Starting with the first line of the records, write out each line exactly until you have included the line containing "All values below".

Provided material >>
::::::::

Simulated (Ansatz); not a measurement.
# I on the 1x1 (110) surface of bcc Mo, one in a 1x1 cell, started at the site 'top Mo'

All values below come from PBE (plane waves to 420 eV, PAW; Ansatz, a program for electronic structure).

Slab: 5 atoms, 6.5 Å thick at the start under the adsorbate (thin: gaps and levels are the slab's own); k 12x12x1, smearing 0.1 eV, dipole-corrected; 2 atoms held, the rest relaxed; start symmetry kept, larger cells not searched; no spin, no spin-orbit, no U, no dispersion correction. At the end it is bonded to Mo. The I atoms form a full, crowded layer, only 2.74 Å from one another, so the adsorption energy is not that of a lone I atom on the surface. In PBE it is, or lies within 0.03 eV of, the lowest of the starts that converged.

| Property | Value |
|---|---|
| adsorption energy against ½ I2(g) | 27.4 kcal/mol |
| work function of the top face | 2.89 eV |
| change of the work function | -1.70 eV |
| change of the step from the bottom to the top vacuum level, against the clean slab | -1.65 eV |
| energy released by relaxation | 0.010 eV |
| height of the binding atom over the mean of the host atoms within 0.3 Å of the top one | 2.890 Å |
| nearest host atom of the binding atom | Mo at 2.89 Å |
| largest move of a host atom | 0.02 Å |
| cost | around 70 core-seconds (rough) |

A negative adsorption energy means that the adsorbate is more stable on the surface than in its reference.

::::::::

Reply >>
Simulated (Ansatz); not a measurement.
# I on the 1x1 (110) surface of bcc Mo, one in a 1x1 cell, started at the site 'top Mo'

All values below come from PBE (plane waves to 420 eV, PAW; Ansatz, a program for electronic structure).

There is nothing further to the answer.